→ Work task:
For the entries below, print exactly the lines between the line holding "Program: Ansatz 0.2.0" and the line holding "Electrons near each", inclusive, and nothing else.

Segment Open

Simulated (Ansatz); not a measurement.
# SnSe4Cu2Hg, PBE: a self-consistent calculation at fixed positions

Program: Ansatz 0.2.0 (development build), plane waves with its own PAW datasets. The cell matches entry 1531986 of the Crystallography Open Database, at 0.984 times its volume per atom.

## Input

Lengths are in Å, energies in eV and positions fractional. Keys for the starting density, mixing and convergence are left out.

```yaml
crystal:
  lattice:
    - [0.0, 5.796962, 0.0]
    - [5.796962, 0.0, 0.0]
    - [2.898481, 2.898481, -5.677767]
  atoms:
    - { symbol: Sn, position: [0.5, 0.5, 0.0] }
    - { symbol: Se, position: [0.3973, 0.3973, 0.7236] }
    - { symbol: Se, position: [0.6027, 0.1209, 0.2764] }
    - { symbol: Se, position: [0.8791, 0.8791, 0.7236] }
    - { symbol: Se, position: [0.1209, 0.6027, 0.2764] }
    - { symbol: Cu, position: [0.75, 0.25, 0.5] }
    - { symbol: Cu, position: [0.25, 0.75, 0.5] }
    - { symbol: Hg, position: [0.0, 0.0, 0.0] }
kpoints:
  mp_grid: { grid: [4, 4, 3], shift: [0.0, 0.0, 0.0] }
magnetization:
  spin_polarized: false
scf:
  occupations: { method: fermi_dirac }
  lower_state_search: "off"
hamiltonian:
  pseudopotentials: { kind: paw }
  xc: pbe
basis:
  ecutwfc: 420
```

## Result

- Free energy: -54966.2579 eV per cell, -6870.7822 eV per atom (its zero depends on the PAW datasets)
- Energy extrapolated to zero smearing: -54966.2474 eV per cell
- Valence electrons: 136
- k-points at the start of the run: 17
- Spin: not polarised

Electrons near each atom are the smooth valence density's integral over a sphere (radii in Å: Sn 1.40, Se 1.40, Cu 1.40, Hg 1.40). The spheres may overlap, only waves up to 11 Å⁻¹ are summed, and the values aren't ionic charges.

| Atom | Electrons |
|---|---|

Segment Closed

→ Reply:
Program: Ansatz 0.2.0 (development build), plane waves with its own PAW datasets. The cell matches entry 1531986 of the Crystallography Open Database, at 0.984 times its volume per atom.

## Input

Lengths are in Å, energies in eV and positions fractional. Keys for the starting density, mixing and convergence are left out.

```yaml
crystal:
  lattice:
    - [0.0, 5.796962, 0.0]
    - [5.796962, 0.0, 0.0]
    - [2.898481, 2.898481, -5.677767]
  atoms:
    - { symbol: Sn, position: [0.5, 0.5, 0.0] }
    - { symbol: Se, position: [0.3973, 0.3973, 0.7236] }
    - { symbol: Se, position: [0.6027, 0.1209, 0.2764] }
    - { symbol: Se, position: [0.8791, 0.8791, 0.7236] }
    - { symbol: Se, position: [0.1209, 0.6027, 0.2764] }
    - { symbol: Cu, position: [0.75, 0.25, 0.5] }
    - { symbol: Cu, position: [0.25, 0.75, 0.5] }
    - { symbol: Hg, position: [0.0, 0.0, 0.0] }
kpoints:
  mp_grid: { grid: [4, 4, 3], shift: [0.0, 0.0, 0.0] }
magnetization:
  spin_polarized: false
scf:
  occupations: { method: fermi_dirac }
  lower_state_search: "off"
hamiltonian:
  pseudopotentials: { kind: paw }
  xc: pbe
basis:
  ecutwfc: 420
```

## Result

- Free energy: -54966.2579 eV per cell, -6870.7822 eV per atom (its zero depends on the PAW datasets)
- Energy extrapolated to zero smearing: -54966.2474 eV per cell
- Valence electrons: 136
- k-points at the start of the run: 17
- Spin: not polarised

Electrons near each atom are the smooth valence density's integral over a sphere (radii in Å: Sn 1.40, Se 1.40, Cu 1.40, Hg 1.40). The spheres may overlap, only waves up to 11 Å⁻¹ are summed, and the values aren't ionic charges.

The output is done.